Provided material ▸
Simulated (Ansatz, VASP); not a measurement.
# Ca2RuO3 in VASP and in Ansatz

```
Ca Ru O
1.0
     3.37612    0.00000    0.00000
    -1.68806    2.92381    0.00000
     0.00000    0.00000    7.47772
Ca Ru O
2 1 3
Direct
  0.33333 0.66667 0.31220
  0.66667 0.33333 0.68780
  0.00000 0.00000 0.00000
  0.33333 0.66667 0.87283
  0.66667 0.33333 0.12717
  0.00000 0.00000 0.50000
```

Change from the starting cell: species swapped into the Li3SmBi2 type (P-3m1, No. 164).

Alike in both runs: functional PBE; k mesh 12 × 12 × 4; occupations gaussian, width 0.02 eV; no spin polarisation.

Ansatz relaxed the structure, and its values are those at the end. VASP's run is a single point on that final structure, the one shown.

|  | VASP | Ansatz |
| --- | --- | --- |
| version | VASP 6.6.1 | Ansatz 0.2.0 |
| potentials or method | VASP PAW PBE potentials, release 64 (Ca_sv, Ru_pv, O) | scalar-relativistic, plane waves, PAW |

Exercise ▸ The exact lines of the material above starting at the one that contains "Alike in both" and ending at the one that contains "Ansatz 0.2.0 |" are what to retype; leave out everything else.

Your solution ▸
Alike in both runs: functional PBE; k mesh 12 × 12 × 4; occupations gaussian, width 0.02 eV; no spin polarisation.

Ansatz relaxed the structure, and its values are those at the end. VASP's run is a single point on that final structure, the one shown.

|  | VASP | Ansatz |
| --- | --- | --- |
| version | VASP 6.6.1 | Ansatz 0.2.0 |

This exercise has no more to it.